- [Supplied data]:
══════════════════════════════

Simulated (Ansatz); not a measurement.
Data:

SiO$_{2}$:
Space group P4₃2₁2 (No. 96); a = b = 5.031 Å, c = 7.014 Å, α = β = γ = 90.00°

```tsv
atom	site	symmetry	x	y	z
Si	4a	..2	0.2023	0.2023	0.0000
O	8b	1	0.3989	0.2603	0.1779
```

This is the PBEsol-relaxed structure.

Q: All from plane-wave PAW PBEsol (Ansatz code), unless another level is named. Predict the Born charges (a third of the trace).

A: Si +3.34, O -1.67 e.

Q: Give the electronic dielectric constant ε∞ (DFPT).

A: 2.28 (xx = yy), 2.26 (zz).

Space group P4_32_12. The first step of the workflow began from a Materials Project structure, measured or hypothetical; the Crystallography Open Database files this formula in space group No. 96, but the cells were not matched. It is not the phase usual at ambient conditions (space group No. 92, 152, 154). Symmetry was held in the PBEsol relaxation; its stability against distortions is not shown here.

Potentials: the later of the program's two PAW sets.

══════════════════════════════

- [Task item]:
Retype the entries above exactly, but only from the line containing "Space group P4₃2₁2" through the line containing "A: Si +3.34, O -1.67 e.", both included.

- [Solution]:
Space group P4₃2₁2 (No. 96); a = b = 5.031 Å, c = 7.014 Å, α = β = γ = 90.00°

```tsv
atom	site	symmetry	x	y	z
Si	4a	..2	0.2023	0.2023	0.0000
O	8b	1	0.3989	0.2603	0.1779
```

This is the PBEsol-relaxed structure.

Q: All from plane-wave PAW PBEsol (Ansatz code), unless another level is named. Predict the Born charges (a third of the trace).

A: Si +3.34, O -1.67 e.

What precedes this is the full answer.